§ **Brief**
From the top of the records below down to the line containing "Question: Summarise the run.", reproduce every line exactly.

§ **Records shown**
......

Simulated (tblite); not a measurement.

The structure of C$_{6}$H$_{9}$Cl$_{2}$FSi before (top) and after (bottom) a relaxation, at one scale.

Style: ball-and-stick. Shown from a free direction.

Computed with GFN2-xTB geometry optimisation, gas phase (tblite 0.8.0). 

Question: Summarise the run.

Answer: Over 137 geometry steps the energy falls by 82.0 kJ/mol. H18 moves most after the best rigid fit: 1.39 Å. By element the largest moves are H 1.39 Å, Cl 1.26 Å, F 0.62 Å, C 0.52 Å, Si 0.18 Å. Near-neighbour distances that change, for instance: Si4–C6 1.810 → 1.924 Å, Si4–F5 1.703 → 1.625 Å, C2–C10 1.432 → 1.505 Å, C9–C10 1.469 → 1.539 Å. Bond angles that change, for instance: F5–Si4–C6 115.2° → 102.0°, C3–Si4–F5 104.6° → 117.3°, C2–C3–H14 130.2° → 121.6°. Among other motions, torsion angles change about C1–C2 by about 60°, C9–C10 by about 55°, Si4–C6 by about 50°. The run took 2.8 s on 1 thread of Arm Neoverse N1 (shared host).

......

§ **Solution**
Simulated (tblite); not a measurement.

The structure of C$_{6}$H$_{9}$Cl$_{2}$FSi before (top) and after (bottom) a relaxation, at one scale.

Style: ball-and-stick. Shown from a free direction.

Computed with GFN2-xTB geometry optimisation, gas phase (tblite 0.8.0). 

Question: Summarise the run.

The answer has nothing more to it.